- Required action -
Once the line containing "Runs on MnS." has been printed, stop; print every line before it exactly, starting at the top of the material below.

- Record set -
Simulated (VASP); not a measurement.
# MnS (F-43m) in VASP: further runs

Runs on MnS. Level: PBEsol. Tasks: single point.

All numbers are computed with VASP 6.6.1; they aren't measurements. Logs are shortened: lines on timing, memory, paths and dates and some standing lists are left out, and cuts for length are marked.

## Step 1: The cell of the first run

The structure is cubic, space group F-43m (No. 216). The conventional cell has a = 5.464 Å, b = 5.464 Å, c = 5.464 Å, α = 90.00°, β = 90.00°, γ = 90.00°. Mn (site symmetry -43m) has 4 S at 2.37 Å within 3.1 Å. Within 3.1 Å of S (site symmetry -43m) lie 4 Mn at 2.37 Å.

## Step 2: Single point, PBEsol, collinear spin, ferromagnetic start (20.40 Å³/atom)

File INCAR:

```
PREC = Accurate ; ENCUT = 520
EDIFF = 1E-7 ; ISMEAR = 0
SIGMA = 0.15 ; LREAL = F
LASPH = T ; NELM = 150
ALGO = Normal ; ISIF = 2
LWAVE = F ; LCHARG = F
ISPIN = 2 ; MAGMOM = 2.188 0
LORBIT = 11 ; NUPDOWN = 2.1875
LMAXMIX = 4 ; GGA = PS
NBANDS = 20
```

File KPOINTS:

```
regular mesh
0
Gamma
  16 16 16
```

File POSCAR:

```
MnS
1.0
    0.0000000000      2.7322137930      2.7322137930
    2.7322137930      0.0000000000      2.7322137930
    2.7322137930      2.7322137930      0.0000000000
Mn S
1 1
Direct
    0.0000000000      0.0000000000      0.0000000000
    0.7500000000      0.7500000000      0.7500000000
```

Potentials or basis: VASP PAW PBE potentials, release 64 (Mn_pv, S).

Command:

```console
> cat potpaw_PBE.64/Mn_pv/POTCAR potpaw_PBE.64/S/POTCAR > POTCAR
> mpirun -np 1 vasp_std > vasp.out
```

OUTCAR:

- Exercise solution -
Simulated (VASP); not a measurement.
# MnS (F-43m) in VASP: further runs

Runs on MnS. Level: PBEsol. Tasks: single point.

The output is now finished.